— Requirement —
Each record must be repeated exactly. None may be dropped.

-- -- --

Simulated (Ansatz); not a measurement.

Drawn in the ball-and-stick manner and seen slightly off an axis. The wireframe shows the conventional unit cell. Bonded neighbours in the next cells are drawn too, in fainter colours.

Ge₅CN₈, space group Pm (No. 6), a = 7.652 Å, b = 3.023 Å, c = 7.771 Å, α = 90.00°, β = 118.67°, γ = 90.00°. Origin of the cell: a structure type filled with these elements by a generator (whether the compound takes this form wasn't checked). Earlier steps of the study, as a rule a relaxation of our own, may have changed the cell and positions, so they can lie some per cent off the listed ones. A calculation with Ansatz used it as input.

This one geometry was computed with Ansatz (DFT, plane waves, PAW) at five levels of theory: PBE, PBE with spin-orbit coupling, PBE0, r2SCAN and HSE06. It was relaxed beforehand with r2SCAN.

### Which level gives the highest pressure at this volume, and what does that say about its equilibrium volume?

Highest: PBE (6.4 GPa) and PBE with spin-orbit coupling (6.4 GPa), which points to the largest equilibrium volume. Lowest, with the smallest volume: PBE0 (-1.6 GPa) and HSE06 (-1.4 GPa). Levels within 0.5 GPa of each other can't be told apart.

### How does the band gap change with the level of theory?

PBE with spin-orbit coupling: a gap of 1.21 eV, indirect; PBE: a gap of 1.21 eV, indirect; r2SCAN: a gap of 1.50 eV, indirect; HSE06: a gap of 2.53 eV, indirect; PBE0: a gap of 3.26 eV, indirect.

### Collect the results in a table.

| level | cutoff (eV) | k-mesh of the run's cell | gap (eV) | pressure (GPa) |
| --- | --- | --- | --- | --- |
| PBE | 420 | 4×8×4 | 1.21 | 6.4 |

-- -- --

— Exercise result —
Simulated (Ansatz); not a measurement.

Drawn in the ball-and-stick manner and seen slightly off an axis. The wireframe shows the conventional unit cell. Bonded neighbours in the next cells are drawn too, in fainter colours.

Ge₅CN₈, space group Pm (No. 6), a = 7.652 Å, b = 3.023 Å, c = 7.771 Å, α = 90.00°, β = 118.67°, γ = 90.00°. Origin of the cell: a structure type filled with these elements by a generator (whether the compound takes this form wasn't checked). Earlier steps of the study, as a rule a relaxation of our own, may have changed the cell and positions, so they can lie some per cent off the listed ones. A calculation with Ansatz used it as input.

This one geometry was computed with Ansatz (DFT, plane waves, PAW) at five levels of theory: PBE, PBE with spin-orbit coupling, PBE0, r2SCAN and HSE06. It was relaxed beforehand with r2SCAN.

### Which level gives the highest pressure at this volume, and what does that say about its equilibrium volume?

Highest: PBE (6.4 GPa) and PBE with spin-orbit coupling (6.4 GPa), which points to the largest equilibrium volume. Lowest, with the smallest volume: PBE0 (-1.6 GPa) and HSE06 (-1.4 GPa). Levels within 0.5 GPa of each other can't be told apart.

### How does the band gap change with the level of theory?

PBE with spin-orbit coupling: a gap of 1.21 eV, indirect; PBE: a gap of 1.21 eV, indirect; r2SCAN: a gap of 1.50 eV, indirect; HSE06: a gap of 2.53 eV, indirect; PBE0: a gap of 3.26 eV, indirect.

### Collect the results in a table.

| level | cutoff (eV) | k-mesh of the run's cell | gap (eV) | pressure (GPa) |
| --- | --- | --- | --- | --- |
| PBE | 420 | 4×8×4 | 1.21 | 6.4 |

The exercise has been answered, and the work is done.